» **Work instruction**
Please return the lines below verbatim, beginning at the one that has "Geometry: GFN2-xTB." and stopping after the one that has "- Atoms in the plane: C and H.", and add no other lines.

» **Dataset extract**
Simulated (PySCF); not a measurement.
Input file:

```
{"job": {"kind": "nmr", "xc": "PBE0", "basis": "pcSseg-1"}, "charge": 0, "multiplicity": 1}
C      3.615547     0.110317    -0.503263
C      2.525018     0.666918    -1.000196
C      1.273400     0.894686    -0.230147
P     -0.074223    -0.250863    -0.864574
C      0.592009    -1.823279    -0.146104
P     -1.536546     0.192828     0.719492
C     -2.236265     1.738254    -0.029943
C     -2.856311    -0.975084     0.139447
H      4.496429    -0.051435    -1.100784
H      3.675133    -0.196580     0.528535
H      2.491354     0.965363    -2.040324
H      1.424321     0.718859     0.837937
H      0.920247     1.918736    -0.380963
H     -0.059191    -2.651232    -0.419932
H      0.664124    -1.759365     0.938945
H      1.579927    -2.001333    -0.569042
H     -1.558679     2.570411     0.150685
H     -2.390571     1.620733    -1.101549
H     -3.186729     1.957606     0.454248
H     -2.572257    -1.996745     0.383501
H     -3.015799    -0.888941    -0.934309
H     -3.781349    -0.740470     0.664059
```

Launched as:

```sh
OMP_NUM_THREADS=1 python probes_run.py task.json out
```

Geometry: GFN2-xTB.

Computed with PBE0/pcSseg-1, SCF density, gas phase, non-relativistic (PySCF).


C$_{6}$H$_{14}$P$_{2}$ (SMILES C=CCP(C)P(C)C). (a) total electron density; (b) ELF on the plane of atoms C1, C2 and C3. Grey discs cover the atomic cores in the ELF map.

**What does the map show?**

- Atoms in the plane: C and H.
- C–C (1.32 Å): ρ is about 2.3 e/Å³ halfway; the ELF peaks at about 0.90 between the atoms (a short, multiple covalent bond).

» **Answer space**
Geometry: GFN2-xTB.

Computed with PBE0/pcSseg-1, SCF density, gas phase, non-relativistic (PySCF).


C$_{6}$H$_{14}$P$_{2}$ (SMILES C=CCP(C)P(C)C). (a) total electron density; (b) ELF on the plane of atoms C1, C2 and C3. Grey discs cover the atomic cores in the ELF map.

**What does the map show?**

- Atoms in the plane: C and H.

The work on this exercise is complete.